'''

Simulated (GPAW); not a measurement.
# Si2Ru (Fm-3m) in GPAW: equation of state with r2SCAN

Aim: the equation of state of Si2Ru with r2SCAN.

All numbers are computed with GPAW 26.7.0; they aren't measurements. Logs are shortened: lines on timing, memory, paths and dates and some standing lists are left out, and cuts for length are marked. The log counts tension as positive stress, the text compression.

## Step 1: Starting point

'''

Restate the records above verbatim, omitting no line.

Simulated (GPAW); not a measurement.
# Si2Ru (Fm-3m) in GPAW: equation of state with r2SCAN

Aim: the equation of state of Si2Ru with r2SCAN.

All numbers are computed with GPAW 26.7.0; they aren't measurements. Logs are shortened: lines on timing, memory, paths and dates and some standing lists are left out, and cuts for length are marked. The log counts tension as positive stress, the text compression.

## Step 1: Starting point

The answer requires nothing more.